■ **WORK INSTRUCTION**:
Retype only the lines at the head of the records, first through the one with "Functional | PBE |", exactly as written.

■ **MATERIAL PROVIDED**:
▬▬▬▬▬▬▬▬▬▬

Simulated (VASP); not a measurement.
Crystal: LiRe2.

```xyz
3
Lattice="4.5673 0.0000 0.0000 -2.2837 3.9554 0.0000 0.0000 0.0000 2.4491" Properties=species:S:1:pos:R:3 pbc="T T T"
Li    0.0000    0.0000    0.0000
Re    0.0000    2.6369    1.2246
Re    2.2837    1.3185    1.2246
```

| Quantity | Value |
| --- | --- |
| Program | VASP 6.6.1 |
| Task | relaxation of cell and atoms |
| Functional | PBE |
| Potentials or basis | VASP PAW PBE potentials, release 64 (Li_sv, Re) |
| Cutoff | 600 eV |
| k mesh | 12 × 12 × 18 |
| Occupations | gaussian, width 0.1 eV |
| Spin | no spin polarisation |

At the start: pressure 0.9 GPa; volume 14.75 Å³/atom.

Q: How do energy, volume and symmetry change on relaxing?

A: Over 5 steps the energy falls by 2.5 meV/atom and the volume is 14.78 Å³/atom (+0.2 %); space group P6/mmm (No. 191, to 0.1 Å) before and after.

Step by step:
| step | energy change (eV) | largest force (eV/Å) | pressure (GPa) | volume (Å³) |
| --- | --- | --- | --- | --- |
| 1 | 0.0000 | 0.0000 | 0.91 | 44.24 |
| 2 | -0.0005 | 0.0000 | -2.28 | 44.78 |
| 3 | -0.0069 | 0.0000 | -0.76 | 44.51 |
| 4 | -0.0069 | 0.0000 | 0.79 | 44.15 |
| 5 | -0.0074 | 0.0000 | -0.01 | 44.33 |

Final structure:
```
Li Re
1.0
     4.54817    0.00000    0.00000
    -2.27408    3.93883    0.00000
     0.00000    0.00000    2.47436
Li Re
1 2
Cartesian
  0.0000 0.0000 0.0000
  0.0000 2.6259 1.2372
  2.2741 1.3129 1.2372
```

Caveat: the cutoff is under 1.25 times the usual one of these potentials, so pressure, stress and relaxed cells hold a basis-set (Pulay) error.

▬▬▬▬▬▬▬▬▬▬

■ **TASK RESULT**:
Simulated (VASP); not a measurement.
Crystal: LiRe2.

```xyz
3
Lattice="4.5673 0.0000 0.0000 -2.2837 3.9554 0.0000 0.0000 0.0000 2.4491" Properties=species:S:1:pos:R:3 pbc="T T T"
Li    0.0000    0.0000    0.0000
Re    0.0000    2.6369    1.2246
Re    2.2837    1.3185    1.2246
```

| Quantity | Value |
| --- | --- |
| Program | VASP 6.6.1 |
| Task | relaxation of cell and atoms |
| Functional | PBE |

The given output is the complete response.